• [REQUIREMENT]
Please return the listing exactly, line for line.

• [GIVEN DATA]
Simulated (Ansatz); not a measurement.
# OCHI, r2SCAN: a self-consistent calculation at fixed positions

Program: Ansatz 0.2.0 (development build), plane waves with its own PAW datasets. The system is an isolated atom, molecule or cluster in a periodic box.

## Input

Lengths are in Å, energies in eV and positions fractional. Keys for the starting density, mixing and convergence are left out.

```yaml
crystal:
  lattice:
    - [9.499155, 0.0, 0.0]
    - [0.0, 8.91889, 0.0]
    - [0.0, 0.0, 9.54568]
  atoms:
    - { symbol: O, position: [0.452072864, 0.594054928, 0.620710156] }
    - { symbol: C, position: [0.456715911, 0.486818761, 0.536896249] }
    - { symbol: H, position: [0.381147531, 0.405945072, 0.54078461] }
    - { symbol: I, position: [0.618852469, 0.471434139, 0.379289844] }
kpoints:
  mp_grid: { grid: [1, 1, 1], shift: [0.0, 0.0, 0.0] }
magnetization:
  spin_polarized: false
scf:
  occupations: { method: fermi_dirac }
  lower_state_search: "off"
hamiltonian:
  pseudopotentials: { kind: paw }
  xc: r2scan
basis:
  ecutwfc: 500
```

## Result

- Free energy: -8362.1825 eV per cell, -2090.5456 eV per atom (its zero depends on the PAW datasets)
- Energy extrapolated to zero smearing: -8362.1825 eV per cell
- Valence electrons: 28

• [WRITTEN ANSWER]
Simulated (Ansatz); not a measurement.
# OCHI, r2SCAN: a self-consistent calculation at fixed positions

Program: Ansatz 0.2.0 (development build), plane waves with its own PAW datasets. The system is an isolated atom, molecule or cluster in a periodic box.

## Input

Lengths are in Å, energies in eV and positions fractional. Keys for the starting density, mixing and convergence are left out.

```yaml
crystal:
  lattice:
    - [9.499155, 0.0, 0.0]
    - [0.0, 8.91889, 0.0]
    - [0.0, 0.0, 9.54568]
  atoms:
    - { symbol: O, position: [0.452072864, 0.594054928, 0.620710156] }
    - { symbol: C, position: [0.456715911, 0.486818761, 0.536896249] }
    - { symbol: H, position: [0.381147531, 0.405945072, 0.54078461] }
    - { symbol: I, position: [0.618852469, 0.471434139, 0.379289844] }
kpoints:
  mp_grid: { grid: [1, 1, 1], shift: [0.0, 0.0, 0.0] }
magnetization:
  spin_polarized: false
scf:
  occupations: { method: fermi_dirac }
  lower_state_search: "off"
hamiltonian:
  pseudopotentials: { kind: paw }
  xc: r2scan
basis:
  ecutwfc: 500
```

## Result

- Free energy: -8362.1825 eV per cell, -2090.5456 eV per atom (its zero depends on the PAW datasets)
- Energy extrapolated to zero smearing: -8362.1825 eV per cell
- Valence electrons: 28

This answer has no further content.